Work instruction
What you give back should be exactly the opening lines of the data, ending with the line that contains "The values are" and including it.

Study material

☆ ☆ ☆ ☆

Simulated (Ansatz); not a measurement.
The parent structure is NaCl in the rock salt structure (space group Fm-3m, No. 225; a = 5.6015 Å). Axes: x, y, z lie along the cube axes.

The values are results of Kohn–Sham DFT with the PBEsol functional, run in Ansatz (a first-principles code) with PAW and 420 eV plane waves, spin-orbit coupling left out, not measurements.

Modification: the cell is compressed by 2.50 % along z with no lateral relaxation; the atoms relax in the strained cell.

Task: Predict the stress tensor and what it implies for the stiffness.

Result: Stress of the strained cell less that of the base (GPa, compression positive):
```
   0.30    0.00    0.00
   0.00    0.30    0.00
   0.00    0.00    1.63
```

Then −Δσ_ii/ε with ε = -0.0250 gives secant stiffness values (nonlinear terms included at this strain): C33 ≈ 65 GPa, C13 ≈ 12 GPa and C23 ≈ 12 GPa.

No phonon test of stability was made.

☆ ☆ ☆ ☆

Exercise result
Simulated (Ansatz); not a measurement.
The parent structure is NaCl in the rock salt structure (space group Fm-3m, No. 225; a = 5.6015 Å). Axes: x, y, z lie along the cube axes.

The values are results of Kohn–Sham DFT with the PBEsol functional, run in Ansatz (a first-principles code) with PAW and 420 eV plane waves, spin-orbit coupling left out, not measurements.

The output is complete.